Work task → Return the lines below exactly as they appear, please, starting with the first and ending with the one that contains "The geometry comes".

------------------------------------

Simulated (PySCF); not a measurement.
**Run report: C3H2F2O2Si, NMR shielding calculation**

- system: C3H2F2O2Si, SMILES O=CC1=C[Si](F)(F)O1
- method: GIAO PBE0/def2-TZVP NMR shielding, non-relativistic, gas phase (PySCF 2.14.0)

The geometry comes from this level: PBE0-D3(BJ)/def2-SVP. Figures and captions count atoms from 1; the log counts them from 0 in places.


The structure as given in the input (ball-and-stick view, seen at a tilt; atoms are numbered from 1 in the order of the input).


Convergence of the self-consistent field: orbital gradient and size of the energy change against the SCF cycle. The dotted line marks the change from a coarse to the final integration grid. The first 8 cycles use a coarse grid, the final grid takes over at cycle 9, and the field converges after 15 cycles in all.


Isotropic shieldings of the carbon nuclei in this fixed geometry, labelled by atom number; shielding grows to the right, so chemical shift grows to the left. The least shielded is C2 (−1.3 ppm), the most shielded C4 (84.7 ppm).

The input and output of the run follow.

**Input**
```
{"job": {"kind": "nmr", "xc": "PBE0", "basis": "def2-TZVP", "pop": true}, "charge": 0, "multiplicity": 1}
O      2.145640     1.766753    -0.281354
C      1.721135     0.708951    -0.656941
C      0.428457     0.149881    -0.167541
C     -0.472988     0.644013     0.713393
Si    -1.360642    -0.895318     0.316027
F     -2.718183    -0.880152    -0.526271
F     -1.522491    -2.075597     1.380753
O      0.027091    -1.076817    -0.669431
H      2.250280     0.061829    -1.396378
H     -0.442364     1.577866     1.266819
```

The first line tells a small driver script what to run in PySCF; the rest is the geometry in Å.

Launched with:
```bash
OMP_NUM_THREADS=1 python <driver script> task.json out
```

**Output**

------------------------------------

Exercise solution →
Simulated (PySCF); not a measurement.
**Run report: C3H2F2O2Si, NMR shielding calculation**

- system: C3H2F2O2Si, SMILES O=CC1=C[Si](F)(F)O1
- method: GIAO PBE0/def2-TZVP NMR shielding, non-relativistic, gas phase (PySCF 2.14.0)

The geometry comes from this level: PBE0-D3(BJ)/def2-SVP. Figures and captions count atoms from 1; the log counts them from 0 in places.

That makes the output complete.